START DATA SHOWN

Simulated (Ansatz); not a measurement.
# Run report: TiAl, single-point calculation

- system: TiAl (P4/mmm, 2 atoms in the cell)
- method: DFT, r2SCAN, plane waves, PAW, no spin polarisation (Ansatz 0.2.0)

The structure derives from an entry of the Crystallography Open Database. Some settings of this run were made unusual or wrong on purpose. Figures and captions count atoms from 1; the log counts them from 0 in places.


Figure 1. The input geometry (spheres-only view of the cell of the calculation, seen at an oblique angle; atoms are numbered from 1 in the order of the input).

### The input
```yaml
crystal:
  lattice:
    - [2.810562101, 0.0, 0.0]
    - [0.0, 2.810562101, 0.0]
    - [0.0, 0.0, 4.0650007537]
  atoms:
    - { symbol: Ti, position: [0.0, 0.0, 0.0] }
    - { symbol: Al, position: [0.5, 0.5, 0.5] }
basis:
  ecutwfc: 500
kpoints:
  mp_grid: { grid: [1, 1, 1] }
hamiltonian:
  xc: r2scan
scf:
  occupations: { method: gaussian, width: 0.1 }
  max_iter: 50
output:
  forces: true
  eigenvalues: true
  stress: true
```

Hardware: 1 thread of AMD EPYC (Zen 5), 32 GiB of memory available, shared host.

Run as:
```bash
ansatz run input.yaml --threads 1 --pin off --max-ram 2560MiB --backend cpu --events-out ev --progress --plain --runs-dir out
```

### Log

END DATA SHOWN

BRIEF
Set down all of the entries again, keeping every line exactly as it is.

EXERCISE RESULT
Simulated (Ansatz); not a measurement.
# Run report: TiAl, single-point calculation

- system: TiAl (P4/mmm, 2 atoms in the cell)
- method: DFT, r2SCAN, plane waves, PAW, no spin polarisation (Ansatz 0.2.0)

The structure derives from an entry of the Crystallography Open Database. Some settings of this run were made unusual or wrong on purpose. Figures and captions count atoms from 1; the log counts them from 0 in places.


Figure 1. The input geometry (spheres-only view of the cell of the calculation, seen at an oblique angle; atoms are numbered from 1 in the order of the input).

### The input
```yaml
crystal:
  lattice:
    - [2.810562101, 0.0, 0.0]
    - [0.0, 2.810562101, 0.0]
    - [0.0, 0.0, 4.0650007537]
  atoms:
    - { symbol: Ti, position: [0.0, 0.0, 0.0] }
    - { symbol: Al, position: [0.5, 0.5, 0.5] }
basis:
  ecutwfc: 500
kpoints:
  mp_grid: { grid: [1, 1, 1] }
hamiltonian:
  xc: r2scan
scf:
  occupations: { method: gaussian, width: 0.1 }
  max_iter: 50
output:
  forces: true
  eigenvalues: true
  stress: true
```

Hardware: 1 thread of AMD EPYC (Zen 5), 32 GiB of memory available, shared host.

Run as:
```bash
ansatz run input.yaml --threads 1 --pin off --max-ram 2560MiB --backend cpu --events-out ev --progress --plain --runs-dir out
```

### Log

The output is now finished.